Work order:
Produce the records below again, word for word, but stop after the line that contains "- k mesh: 5 × 5 × 5".

··· Excerpted records ···

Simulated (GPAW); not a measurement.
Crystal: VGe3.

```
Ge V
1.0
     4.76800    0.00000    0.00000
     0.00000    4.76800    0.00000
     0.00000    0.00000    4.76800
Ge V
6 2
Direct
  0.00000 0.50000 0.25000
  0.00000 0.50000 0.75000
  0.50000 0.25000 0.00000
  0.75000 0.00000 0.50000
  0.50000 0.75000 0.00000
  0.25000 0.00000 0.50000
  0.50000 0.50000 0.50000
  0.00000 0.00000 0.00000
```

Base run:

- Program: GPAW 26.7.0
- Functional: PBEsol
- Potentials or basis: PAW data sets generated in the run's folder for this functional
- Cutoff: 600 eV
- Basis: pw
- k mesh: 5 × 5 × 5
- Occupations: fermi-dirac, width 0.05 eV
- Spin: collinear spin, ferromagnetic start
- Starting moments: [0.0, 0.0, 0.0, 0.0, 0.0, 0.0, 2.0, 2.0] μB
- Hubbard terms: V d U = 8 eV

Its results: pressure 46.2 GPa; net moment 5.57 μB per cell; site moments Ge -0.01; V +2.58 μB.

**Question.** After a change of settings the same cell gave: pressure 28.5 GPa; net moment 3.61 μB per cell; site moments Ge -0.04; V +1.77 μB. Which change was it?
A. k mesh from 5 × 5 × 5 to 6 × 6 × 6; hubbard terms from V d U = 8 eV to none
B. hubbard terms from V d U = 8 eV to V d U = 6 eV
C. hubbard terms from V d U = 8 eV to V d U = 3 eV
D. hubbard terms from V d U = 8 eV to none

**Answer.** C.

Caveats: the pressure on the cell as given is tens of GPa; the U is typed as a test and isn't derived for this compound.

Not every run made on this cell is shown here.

···

Task output:
Simulated (GPAW); not a measurement.
Crystal: VGe3.

```
Ge V
1.0
     4.76800    0.00000    0.00000
     0.00000    4.76800    0.00000
     0.00000    0.00000    4.76800
Ge V
6 2
Direct
  0.00000 0.50000 0.25000
  0.00000 0.50000 0.75000
  0.50000 0.25000 0.00000
  0.75000 0.00000 0.50000
  0.50000 0.75000 0.00000
  0.25000 0.00000 0.50000
  0.50000 0.50000 0.50000
  0.00000 0.00000 0.00000
```

Base run:

- Program: GPAW 26.7.0
- Functional: PBEsol
- Potentials or basis: PAW data sets generated in the run's folder for this functional
- Cutoff: 600 eV
- Basis: pw
- k mesh: 5 × 5 × 5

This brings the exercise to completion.